§ **Activity**: Copy out every entry, keeping each character the same.

§ **Records shown**:
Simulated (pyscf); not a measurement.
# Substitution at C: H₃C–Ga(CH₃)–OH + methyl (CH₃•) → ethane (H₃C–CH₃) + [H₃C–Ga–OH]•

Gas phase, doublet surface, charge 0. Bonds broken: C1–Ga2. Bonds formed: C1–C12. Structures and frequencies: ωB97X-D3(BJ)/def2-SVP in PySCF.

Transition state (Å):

§ **Written response**:
Simulated (pyscf); not a measurement.
# Substitution at C: H₃C–Ga(CH₃)–OH + methyl (CH₃•) → ethane (H₃C–CH₃) + [H₃C–Ga–OH]•

Gas phase, doublet surface, charge 0. Bonds broken: C1–Ga2. Bonds formed: C1–C12. Structures and frequencies: ωB97X-D3(BJ)/def2-SVP in PySCF.

Transition state (Å):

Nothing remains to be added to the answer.